◆ **PROVIDED MATERIAL**:
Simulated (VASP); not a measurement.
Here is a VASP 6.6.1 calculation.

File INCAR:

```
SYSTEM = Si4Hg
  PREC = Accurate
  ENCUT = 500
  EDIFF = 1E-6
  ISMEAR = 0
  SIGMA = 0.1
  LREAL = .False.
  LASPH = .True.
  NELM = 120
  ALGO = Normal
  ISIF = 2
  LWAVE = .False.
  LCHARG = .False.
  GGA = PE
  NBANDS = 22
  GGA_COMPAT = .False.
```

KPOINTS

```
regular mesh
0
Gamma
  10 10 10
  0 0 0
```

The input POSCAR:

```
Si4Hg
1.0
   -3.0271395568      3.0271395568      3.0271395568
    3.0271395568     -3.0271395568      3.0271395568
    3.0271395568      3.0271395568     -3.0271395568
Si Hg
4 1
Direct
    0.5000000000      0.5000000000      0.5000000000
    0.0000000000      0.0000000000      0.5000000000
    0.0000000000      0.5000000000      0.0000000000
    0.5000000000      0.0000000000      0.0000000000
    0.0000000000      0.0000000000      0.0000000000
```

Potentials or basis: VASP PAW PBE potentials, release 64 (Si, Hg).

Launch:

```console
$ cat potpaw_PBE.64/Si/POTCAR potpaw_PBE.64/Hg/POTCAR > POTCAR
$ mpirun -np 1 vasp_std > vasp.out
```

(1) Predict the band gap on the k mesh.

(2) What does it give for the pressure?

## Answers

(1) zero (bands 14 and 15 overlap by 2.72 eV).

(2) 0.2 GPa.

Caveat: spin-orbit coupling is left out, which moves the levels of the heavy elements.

◆ **REQUIRED ACTION**:
Please retype the listing word for word, from its first line through the line containing "(2) 0.2 GPa.", and add nothing else.

◆ **EXERCISE RESULT**:
Simulated (VASP); not a measurement.
Here is a VASP 6.6.1 calculation.

File INCAR:

```
SYSTEM = Si4Hg
  PREC = Accurate
  ENCUT = 500
  EDIFF = 1E-6
  ISMEAR = 0
  SIGMA = 0.1
  LREAL = .False.
  LASPH = .True.
  NELM = 120
  ALGO = Normal
  ISIF = 2
  LWAVE = .False.
  LCHARG = .False.
  GGA = PE
  NBANDS = 22
  GGA_COMPAT = .False.
```

KPOINTS

```
regular mesh
0
Gamma
  10 10 10
  0 0 0
```

The input POSCAR:

```
Si4Hg
1.0
   -3.0271395568      3.0271395568      3.0271395568
    3.0271395568     -3.0271395568      3.0271395568
    3.0271395568      3.0271395568     -3.0271395568
Si Hg
4 1
Direct
    0.5000000000      0.5000000000      0.5000000000
    0.0000000000      0.0000000000      0.5000000000
    0.0000000000      0.5000000000      0.0000000000
    0.5000000000      0.0000000000      0.0000000000
    0.0000000000      0.0000000000      0.0000000000
```

Potentials or basis: VASP PAW PBE potentials, release 64 (Si, Hg).

Launch:

```console
$ cat potpaw_PBE.64/Si/POTCAR potpaw_PBE.64/Hg/POTCAR > POTCAR
$ mpirun -np 1 vasp_std > vasp.out
```

(1) Predict the band gap on the k mesh.

(2) What does it give for the pressure?

## Answers

(1) zero (bands 14 and 15 overlap by 2.72 eV).

(2) 0.2 GPa.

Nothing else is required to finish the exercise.